> PROVIDED DATA:
┌──

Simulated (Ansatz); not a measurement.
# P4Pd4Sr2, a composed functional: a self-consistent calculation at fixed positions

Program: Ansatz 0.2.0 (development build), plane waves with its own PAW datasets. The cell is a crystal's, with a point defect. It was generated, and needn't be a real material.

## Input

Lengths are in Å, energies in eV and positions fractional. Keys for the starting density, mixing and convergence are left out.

└──

> ACTION ITEM: Write every line of the material out again exactly.

> TASK RESPONSE:
Simulated (Ansatz); not a measurement.
# P4Pd4Sr2, a composed functional: a self-consistent calculation at fixed positions

Program: Ansatz 0.2.0 (development build), plane waves with its own PAW datasets. The cell is a crystal's, with a point defect. It was generated, and needn't be a real material.

## Input

Lengths are in Å, energies in eV and positions fractional. Keys for the starting density, mixing and convergence are left out.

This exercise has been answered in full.